Task item: Go through the listing and transcribe each line exactly.

Dataset extract:
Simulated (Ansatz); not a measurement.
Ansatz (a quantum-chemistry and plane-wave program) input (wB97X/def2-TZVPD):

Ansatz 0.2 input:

Problem solution:
Simulated (Ansatz); not a measurement.
Ansatz (a quantum-chemistry and plane-wave program) input (wB97X/def2-TZVPD):

Ansatz 0.2 input:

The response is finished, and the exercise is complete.